**Data provided**:
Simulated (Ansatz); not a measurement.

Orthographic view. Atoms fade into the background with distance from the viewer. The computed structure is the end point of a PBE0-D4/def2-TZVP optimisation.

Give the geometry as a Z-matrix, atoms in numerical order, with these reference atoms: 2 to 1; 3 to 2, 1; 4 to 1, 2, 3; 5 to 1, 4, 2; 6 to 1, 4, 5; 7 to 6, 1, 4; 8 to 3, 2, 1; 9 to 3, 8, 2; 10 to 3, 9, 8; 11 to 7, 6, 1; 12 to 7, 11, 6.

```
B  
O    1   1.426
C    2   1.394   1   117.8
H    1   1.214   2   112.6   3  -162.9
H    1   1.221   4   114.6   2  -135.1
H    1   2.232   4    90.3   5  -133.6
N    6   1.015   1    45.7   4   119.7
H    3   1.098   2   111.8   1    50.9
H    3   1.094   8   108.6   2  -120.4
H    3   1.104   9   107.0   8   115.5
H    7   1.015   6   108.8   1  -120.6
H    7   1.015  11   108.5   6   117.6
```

**Action item**:
Could all of the entries be retyped word for word?

**Task result**:
Simulated (Ansatz); not a measurement.

Orthographic view. Atoms fade into the background with distance from the viewer. The computed structure is the end point of a PBE0-D4/def2-TZVP optimisation.

Give the geometry as a Z-matrix, atoms in numerical order, with these reference atoms: 2 to 1; 3 to 2, 1; 4 to 1, 2, 3; 5 to 1, 4, 2; 6 to 1, 4, 5; 7 to 6, 1, 4; 8 to 3, 2, 1; 9 to 3, 8, 2; 10 to 3, 9, 8; 11 to 7, 6, 1; 12 to 7, 11, 6.

```
B  
O    1   1.426
C    2   1.394   1   117.8
H    1   1.214   2   112.6   3  -162.9
H    1   1.221   4   114.6   2  -135.1
H    1   2.232   4    90.3   5  -133.6
N    6   1.015   1    45.7   4   119.7
H    3   1.098   2   111.8   1    50.9
H    3   1.094   8   108.6   2  -120.4
H    3   1.104   9   107.0   8   115.5
H    7   1.015   6   108.8   1  -120.6
H    7   1.015  11   108.5   6   117.6
```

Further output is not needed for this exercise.